>>>
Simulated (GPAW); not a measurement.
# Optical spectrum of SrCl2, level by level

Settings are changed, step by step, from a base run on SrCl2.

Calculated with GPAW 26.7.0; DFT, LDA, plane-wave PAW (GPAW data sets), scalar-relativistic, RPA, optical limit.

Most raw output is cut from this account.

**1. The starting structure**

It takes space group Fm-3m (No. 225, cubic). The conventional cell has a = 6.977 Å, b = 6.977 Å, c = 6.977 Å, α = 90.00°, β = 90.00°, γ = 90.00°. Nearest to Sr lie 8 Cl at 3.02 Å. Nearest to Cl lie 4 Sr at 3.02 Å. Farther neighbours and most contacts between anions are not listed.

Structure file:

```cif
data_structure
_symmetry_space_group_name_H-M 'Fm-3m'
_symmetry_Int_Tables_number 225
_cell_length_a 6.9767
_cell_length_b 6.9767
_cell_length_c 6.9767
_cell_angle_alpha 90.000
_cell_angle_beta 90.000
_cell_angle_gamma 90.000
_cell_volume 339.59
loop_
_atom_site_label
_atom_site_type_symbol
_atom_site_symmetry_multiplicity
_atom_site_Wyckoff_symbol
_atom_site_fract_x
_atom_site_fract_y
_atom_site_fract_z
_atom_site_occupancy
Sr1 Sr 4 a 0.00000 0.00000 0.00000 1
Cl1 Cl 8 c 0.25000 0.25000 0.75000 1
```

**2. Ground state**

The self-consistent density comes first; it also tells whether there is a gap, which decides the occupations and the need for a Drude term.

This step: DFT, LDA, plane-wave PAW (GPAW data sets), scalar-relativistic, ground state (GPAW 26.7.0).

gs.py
<<<

BRIEF
All lines from the beginning of the material above through the one with "This step: DFT, LDA, plane-wave" need to be returned exactly; please return those and only those.

RESULT
Simulated (GPAW); not a measurement.
# Optical spectrum of SrCl2, level by level

Settings are changed, step by step, from a base run on SrCl2.

Calculated with GPAW 26.7.0; DFT, LDA, plane-wave PAW (GPAW data sets), scalar-relativistic, RPA, optical limit.

Most raw output is cut from this account.

**1. The starting structure**

It takes space group Fm-3m (No. 225, cubic). The conventional cell has a = 6.977 Å, b = 6.977 Å, c = 6.977 Å, α = 90.00°, β = 90.00°, γ = 90.00°. Nearest to Sr lie 8 Cl at 3.02 Å. Nearest to Cl lie 4 Sr at 3.02 Å. Farther neighbours and most contacts between anions are not listed.

Structure file:

```cif
data_structure
_symmetry_space_group_name_H-M 'Fm-3m'
_symmetry_Int_Tables_number 225
_cell_length_a 6.9767
_cell_length_b 6.9767
_cell_length_c 6.9767
_cell_angle_alpha 90.000
_cell_angle_beta 90.000
_cell_angle_gamma 90.000
_cell_volume 339.59
loop_
_atom_site_label
_atom_site_type_symbol
_atom_site_symmetry_multiplicity
_atom_site_Wyckoff_symbol
_atom_site_fract_x
_atom_site_fract_y
_atom_site_fract_z
_atom_site_occupancy
Sr1 Sr 4 a 0.00000 0.00000 0.00000 1
Cl1 Cl 8 c 0.25000 0.25000 0.75000 1
```

**2. Ground state**

The self-consistent density comes first; it also tells whether there is a gap, which decides the occupations and the need for a Drude term.

This step: DFT, LDA, plane-wave PAW (GPAW data sets), scalar-relativistic, ground state (GPAW 26.7.0).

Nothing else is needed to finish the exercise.